Given records>
▬▬▬▬▬▬▬▬▬▬
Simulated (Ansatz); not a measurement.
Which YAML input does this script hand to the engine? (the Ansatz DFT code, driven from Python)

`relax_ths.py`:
▬▬▬▬▬▬▬▬▬▬

Activity> Copy every line above exactly.

Problem solution>
Simulated (Ansatz); not a measurement.
Which YAML input does this script hand to the engine? (the Ansatz DFT code, driven from Python)

`relax_ths.py`:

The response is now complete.